── Given records

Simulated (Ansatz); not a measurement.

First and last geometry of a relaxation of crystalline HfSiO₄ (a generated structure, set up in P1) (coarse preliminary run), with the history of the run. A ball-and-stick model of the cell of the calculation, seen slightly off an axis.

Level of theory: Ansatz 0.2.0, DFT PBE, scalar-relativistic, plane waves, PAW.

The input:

────

* **Action item**
Transcribe the records from their first line. Stop after the line with "Level of theory: Ansatz", including it.

* **Exercise result**
Simulated (Ansatz); not a measurement.

First and last geometry of a relaxation of crystalline HfSiO₄ (a generated structure, set up in P1) (coarse preliminary run), with the history of the run. A ball-and-stick model of the cell of the calculation, seen slightly off an axis.

Level of theory: Ansatz 0.2.0, DFT PBE, scalar-relativistic, plane waves, PAW.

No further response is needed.